* **Assignment**: Reproduce, please, only the lines from the first line below to the line containing "CoCu₂GeS₄ (space group", inclusive.

* **Extracted records**:
-=-=-

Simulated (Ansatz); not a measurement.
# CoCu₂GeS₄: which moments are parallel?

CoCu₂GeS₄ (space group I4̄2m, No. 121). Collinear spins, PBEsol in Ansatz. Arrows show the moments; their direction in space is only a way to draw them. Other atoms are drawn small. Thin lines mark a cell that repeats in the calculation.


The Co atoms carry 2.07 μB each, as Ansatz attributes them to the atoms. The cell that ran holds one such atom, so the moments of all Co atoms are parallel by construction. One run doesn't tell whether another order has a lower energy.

-=-=-

* **Exercise solution**:
Simulated (Ansatz); not a measurement.
# CoCu₂GeS₄: which moments are parallel?

CoCu₂GeS₄ (space group I4̄2m, No. 121). Collinear spins, PBEsol in Ansatz. Arrows show the moments; their direction in space is only a way to draw them. Other atoms are drawn small. Thin lines mark a cell that repeats in the calculation.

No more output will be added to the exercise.